# Data for review:
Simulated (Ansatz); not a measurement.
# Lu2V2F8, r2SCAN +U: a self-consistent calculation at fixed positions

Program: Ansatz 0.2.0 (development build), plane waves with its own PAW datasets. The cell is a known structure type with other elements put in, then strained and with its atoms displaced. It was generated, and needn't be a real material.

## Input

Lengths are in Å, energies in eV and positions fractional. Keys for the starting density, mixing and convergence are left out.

# Work item:
Your task is to retype the records above exactly.

# Your response:
Simulated (Ansatz); not a measurement.
# Lu2V2F8, r2SCAN +U: a self-consistent calculation at fixed positions

Program: Ansatz 0.2.0 (development build), plane waves with its own PAW datasets. The cell is a known structure type with other elements put in, then strained and with its atoms displaced. It was generated, and needn't be a real material.

## Input

Lengths are in Å, energies in eV and positions fractional. Keys for the starting density, mixing and convergence are left out.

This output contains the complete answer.